[DATA EXCERPTS Boundary: Start]

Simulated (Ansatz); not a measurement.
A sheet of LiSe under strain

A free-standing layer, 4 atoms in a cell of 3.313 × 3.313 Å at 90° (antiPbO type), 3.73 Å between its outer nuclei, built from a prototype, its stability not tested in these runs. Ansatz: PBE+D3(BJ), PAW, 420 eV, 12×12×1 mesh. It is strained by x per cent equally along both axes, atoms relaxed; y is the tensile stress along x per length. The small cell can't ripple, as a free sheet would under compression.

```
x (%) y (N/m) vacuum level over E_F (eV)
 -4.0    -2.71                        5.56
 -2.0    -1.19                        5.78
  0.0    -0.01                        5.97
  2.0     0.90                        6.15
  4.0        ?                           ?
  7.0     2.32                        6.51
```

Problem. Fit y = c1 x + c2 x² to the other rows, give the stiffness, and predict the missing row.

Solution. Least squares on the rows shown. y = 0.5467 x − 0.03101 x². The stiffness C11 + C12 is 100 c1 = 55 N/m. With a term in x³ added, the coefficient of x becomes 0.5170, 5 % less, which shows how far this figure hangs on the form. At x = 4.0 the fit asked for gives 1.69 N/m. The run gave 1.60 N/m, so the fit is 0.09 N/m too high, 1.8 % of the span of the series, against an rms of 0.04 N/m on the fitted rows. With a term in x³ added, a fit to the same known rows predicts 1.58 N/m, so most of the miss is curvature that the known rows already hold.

[DATA EXCERPTS Boundary: End]

REQUIREMENT:
Each line of the data is to be output exactly, with none skipped.

WORKED SOLUTION:
Simulated (Ansatz); not a measurement.
A sheet of LiSe under strain

A free-standing layer, 4 atoms in a cell of 3.313 × 3.313 Å at 90° (antiPbO type), 3.73 Å between its outer nuclei, built from a prototype, its stability not tested in these runs. Ansatz: PBE+D3(BJ), PAW, 420 eV, 12×12×1 mesh. It is strained by x per cent equally along both axes, atoms relaxed; y is the tensile stress along x per length. The small cell can't ripple, as a free sheet would under compression.

```
x (%) y (N/m) vacuum level over E_F (eV)
 -4.0    -2.71                        5.56
 -2.0    -1.19                        5.78
  0.0    -0.01                        5.97
  2.0     0.90                        6.15
  4.0        ?                           ?
  7.0     2.32                        6.51
```

Problem. Fit y = c1 x + c2 x² to the other rows, give the stiffness, and predict the missing row.

Solution. Least squares on the rows shown. y = 0.5467 x − 0.03101 x². The stiffness C11 + C12 is 100 c1 = 55 N/m. With a term in x³ added, the coefficient of x becomes 0.5170, 5 % less, which shows how far this figure hangs on the form. At x = 4.0 the fit asked for gives 1.69 N/m. The run gave 1.60 N/m, so the fit is 0.09 N/m too high, 1.8 % of the span of the series, against an rms of 0.04 N/m on the fitted rows. With a term in x³ added, a fit to the same known rows predicts 1.58 N/m, so most of the miss is curvature that the known rows already hold.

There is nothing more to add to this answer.